* Work instruction
The response must consist of the lines below from the one with "# BN (P6_3mc) in VASP: single point with LDA" through the one with "Aim: the single point of BN with LDA.", exactly as they appear and with both ends kept.

____ Source information

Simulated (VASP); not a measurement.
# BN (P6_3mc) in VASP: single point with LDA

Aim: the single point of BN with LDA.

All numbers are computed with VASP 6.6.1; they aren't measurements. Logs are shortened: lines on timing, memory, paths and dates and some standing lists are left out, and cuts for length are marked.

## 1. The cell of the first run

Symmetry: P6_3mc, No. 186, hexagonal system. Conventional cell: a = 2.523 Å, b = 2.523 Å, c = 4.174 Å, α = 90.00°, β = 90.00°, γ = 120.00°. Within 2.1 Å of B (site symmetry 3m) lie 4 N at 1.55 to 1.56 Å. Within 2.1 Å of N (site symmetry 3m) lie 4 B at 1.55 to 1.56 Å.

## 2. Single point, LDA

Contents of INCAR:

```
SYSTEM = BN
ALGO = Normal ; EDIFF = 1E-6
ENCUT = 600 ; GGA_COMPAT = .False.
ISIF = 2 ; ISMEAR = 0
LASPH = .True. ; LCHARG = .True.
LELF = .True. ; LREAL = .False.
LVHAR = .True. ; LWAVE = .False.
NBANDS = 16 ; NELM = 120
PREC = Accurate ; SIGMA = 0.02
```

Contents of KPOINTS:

________

* Task solution
# BN (P6_3mc) in VASP: single point with LDA

Aim: the single point of BN with LDA.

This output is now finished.